Write out all entries word for word.

[Start of Attachment]

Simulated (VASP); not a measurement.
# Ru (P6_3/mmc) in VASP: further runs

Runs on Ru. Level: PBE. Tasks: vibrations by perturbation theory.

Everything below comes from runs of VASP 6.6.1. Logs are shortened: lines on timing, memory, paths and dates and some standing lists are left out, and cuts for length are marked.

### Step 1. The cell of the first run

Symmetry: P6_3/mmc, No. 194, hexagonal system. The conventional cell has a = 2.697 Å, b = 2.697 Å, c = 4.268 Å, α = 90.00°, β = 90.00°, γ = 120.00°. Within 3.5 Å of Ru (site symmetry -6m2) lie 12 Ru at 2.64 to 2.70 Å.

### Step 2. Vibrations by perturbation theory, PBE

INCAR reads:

[End of Attachment]

◆ **EXERCISE ANSWER**
Simulated (VASP); not a measurement.
# Ru (P6_3/mmc) in VASP: further runs

Runs on Ru. Level: PBE. Tasks: vibrations by perturbation theory.

Everything below comes from runs of VASP 6.6.1. Logs are shortened: lines on timing, memory, paths and dates and some standing lists are left out, and cuts for length are marked.

### Step 1. The cell of the first run

Symmetry: P6_3/mmc, No. 194, hexagonal system. The conventional cell has a = 2.697 Å, b = 2.697 Å, c = 4.268 Å, α = 90.00°, β = 90.00°, γ = 120.00°. Within 3.5 Å of Ru (site symmetry -6m2) lie 12 Ru at 2.64 to 2.70 Å.

### Step 2. Vibrations by perturbation theory, PBE

INCAR reads:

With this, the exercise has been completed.